[Information shown]
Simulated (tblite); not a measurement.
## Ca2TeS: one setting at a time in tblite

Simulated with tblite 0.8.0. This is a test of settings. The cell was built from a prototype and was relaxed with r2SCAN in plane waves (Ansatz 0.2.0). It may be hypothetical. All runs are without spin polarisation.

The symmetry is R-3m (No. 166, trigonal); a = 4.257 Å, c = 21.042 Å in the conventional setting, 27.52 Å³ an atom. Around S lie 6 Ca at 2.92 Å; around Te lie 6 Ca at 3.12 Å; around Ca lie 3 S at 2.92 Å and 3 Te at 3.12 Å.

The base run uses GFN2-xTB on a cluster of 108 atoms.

[Work order]
Each record above should be set down again in its exact wording.

[Response]
Simulated (tblite); not a measurement.
## Ca2TeS: one setting at a time in tblite

Simulated with tblite 0.8.0. This is a test of settings. The cell was built from a prototype and was relaxed with r2SCAN in plane waves (Ansatz 0.2.0). It may be hypothetical. All runs are without spin polarisation.

The symmetry is R-3m (No. 166, trigonal); a = 4.257 Å, c = 21.042 Å in the conventional setting, 27.52 Å³ an atom. Around S lie 6 Ca at 2.92 Å; around Te lie 6 Ca at 3.12 Å; around Ca lie 3 S at 2.92 Å and 3 Te at 3.12 Å.

The base run uses GFN2-xTB on a cluster of 108 atoms.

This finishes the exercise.